**Task item**
Beginning with the first line, copy out each line of the material until the line containing "C. CH4NO+ (SMILES NC=[OH+])" has been copied as well.

Given entries Start Marker

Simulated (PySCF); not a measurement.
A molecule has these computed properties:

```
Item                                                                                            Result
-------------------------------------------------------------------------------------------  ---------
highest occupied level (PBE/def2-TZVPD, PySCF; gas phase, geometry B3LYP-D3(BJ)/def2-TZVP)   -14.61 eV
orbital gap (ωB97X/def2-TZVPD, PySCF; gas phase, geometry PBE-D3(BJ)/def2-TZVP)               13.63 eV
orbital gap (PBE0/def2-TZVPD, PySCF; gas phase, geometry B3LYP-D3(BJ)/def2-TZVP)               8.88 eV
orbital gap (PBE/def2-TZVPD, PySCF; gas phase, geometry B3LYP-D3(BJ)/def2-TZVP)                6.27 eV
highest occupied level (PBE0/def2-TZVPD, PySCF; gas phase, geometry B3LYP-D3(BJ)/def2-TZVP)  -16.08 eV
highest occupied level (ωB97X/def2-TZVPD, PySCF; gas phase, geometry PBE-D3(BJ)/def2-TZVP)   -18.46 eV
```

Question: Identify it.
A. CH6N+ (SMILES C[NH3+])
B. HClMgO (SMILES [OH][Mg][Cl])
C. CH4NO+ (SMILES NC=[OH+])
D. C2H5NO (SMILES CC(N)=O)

Given entries End Marker

**Response box**
Simulated (PySCF); not a measurement.
A molecule has these computed properties:

```
Item                                                                                            Result
-------------------------------------------------------------------------------------------  ---------
highest occupied level (PBE/def2-TZVPD, PySCF; gas phase, geometry B3LYP-D3(BJ)/def2-TZVP)   -14.61 eV
orbital gap (ωB97X/def2-TZVPD, PySCF; gas phase, geometry PBE-D3(BJ)/def2-TZVP)               13.63 eV
orbital gap (PBE0/def2-TZVPD, PySCF; gas phase, geometry B3LYP-D3(BJ)/def2-TZVP)               8.88 eV
orbital gap (PBE/def2-TZVPD, PySCF; gas phase, geometry B3LYP-D3(BJ)/def2-TZVP)                6.27 eV
highest occupied level (PBE0/def2-TZVPD, PySCF; gas phase, geometry B3LYP-D3(BJ)/def2-TZVP)  -16.08 eV
highest occupied level (ωB97X/def2-TZVPD, PySCF; gas phase, geometry PBE-D3(BJ)/def2-TZVP)   -18.46 eV
```

Question: Identify it.
A. CH6N+ (SMILES C[NH3+])
B. HClMgO (SMILES [OH][Mg][Cl])
C. CH4NO+ (SMILES NC=[OH+])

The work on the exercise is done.